▸ TASK ITEM
Could you return all of the listing below exactly, please?

▸ GIVEN DATA
#####

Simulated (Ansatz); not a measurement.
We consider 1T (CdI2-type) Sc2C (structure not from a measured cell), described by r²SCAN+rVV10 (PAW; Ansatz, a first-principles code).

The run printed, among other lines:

#####

▸ WORKED SOLUTION
Simulated (Ansatz); not a measurement.
We consider 1T (CdI2-type) Sc2C (structure not from a measured cell), described by r²SCAN+rVV10 (PAW; Ansatz, a first-principles code).

The run printed, among other lines:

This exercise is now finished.